Would you restate the data exactly as given?

GIVEN DATA:
###

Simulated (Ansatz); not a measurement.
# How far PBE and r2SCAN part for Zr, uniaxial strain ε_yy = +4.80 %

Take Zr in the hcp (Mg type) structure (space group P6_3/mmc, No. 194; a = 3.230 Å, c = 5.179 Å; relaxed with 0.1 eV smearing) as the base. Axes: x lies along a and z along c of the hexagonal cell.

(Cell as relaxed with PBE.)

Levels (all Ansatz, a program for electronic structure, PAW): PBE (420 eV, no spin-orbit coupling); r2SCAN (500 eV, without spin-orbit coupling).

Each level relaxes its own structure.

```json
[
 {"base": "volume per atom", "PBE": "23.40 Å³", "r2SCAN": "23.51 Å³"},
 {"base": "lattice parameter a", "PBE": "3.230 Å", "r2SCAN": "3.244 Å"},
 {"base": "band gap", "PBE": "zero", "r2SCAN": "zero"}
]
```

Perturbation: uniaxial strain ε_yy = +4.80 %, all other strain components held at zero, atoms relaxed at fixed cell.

###

YOUR SOLUTION:
Simulated (Ansatz); not a measurement.
# How far PBE and r2SCAN part for Zr, uniaxial strain ε_yy = +4.80 %

Take Zr in the hcp (Mg type) structure (space group P6_3/mmc, No. 194; a = 3.230 Å, c = 5.179 Å; relaxed with 0.1 eV smearing) as the base. Axes: x lies along a and z along c of the hexagonal cell.

(Cell as relaxed with PBE.)

Levels (all Ansatz, a program for electronic structure, PAW): PBE (420 eV, no spin-orbit coupling); r2SCAN (500 eV, without spin-orbit coupling).

Each level relaxes its own structure.

```json
[
 {"base": "volume per atom", "PBE": "23.40 Å³", "r2SCAN": "23.51 Å³"},
 {"base": "lattice parameter a", "PBE": "3.230 Å", "r2SCAN": "3.244 Å"},
 {"base": "band gap", "PBE": "zero", "r2SCAN": "zero"}
]
```

Perturbation: uniaxial strain ε_yy = +4.80 %, all other strain components held at zero, atoms relaxed at fixed cell.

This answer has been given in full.